→ Work request:
Please repeat the lines below exactly. Begin with the line containing "The input as" and go on through the line containing "47 irreducible k-points, 645".

→ Supplied records:
--------------------------------

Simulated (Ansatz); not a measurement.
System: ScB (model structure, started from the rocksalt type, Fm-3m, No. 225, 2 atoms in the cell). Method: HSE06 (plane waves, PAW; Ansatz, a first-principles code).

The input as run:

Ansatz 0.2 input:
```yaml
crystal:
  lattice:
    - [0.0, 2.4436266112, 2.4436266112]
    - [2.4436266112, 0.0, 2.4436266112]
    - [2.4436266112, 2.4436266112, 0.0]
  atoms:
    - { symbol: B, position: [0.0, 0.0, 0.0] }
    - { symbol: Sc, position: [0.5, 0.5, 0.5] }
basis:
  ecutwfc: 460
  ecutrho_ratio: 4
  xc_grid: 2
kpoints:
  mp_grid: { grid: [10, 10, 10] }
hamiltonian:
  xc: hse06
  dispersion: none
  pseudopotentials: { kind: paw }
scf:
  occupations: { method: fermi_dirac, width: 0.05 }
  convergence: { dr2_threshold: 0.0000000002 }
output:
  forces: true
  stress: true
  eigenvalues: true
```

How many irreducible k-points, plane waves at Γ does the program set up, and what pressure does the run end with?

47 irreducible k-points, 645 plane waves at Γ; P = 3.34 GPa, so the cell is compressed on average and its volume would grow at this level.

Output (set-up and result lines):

--------------------------------

→ Written reply:
The input as run:

Ansatz 0.2 input:
```yaml
crystal:
  lattice:
    - [0.0, 2.4436266112, 2.4436266112]
    - [2.4436266112, 0.0, 2.4436266112]
    - [2.4436266112, 2.4436266112, 0.0]
  atoms:
    - { symbol: B, position: [0.0, 0.0, 0.0] }
    - { symbol: Sc, position: [0.5, 0.5, 0.5] }
basis:
  ecutwfc: 460
  ecutrho_ratio: 4
  xc_grid: 2
kpoints:
  mp_grid: { grid: [10, 10, 10] }
hamiltonian:
  xc: hse06
  dispersion: none
  pseudopotentials: { kind: paw }
scf:
  occupations: { method: fermi_dirac, width: 0.05 }
  convergence: { dr2_threshold: 0.0000000002 }
output:
  forces: true
  stress: true
  eigenvalues: true
```

How many irreducible k-points, plane waves at Γ does the program set up, and what pressure does the run end with?

47 irreducible k-points, 645 plane waves at Γ; P = 3.34 GPa, so the cell is compressed on average and its volume would grow at this level.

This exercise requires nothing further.